> **Work order**:
Repeat each line of the listing exactly as written.

____________________

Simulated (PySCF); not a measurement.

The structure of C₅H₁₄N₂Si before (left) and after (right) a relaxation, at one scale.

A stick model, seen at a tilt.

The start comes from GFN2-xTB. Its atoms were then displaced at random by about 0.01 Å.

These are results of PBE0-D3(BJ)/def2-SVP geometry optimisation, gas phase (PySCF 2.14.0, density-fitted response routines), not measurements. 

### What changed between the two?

____________________

> **Answer box**:
Simulated (PySCF); not a measurement.

The structure of C₅H₁₄N₂Si before (left) and after (right) a relaxation, at one scale.

A stick model, seen at a tilt.

The start comes from GFN2-xTB. Its atoms were then displaced at random by about 0.01 Å.

These are results of PBE0-D3(BJ)/def2-SVP geometry optimisation, gas phase (PySCF 2.14.0, density-fitted response routines), not measurements. 

### What changed between the two?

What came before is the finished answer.